## BRIEF
The records follow. Copy each one exactly.

## SUPPLIED MATERIAL
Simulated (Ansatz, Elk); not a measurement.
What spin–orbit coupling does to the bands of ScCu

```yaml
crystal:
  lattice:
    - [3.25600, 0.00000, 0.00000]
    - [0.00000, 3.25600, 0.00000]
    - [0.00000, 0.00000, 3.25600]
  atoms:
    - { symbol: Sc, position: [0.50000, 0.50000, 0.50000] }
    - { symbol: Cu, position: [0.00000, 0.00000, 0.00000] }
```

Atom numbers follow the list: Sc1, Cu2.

## RESULT
Simulated (Ansatz, Elk); not a measurement.
What spin–orbit coupling does to the bands of ScCu

```yaml
crystal:
  lattice:
    - [3.25600, 0.00000, 0.00000]
    - [0.00000, 3.25600, 0.00000]
    - [0.00000, 0.00000, 3.25600]
  atoms:
    - { symbol: Sc, position: [0.50000, 0.50000, 0.50000] }
    - { symbol: Cu, position: [0.00000, 0.00000, 0.00000] }
```

Atom numbers follow the list: Sc1, Cu2.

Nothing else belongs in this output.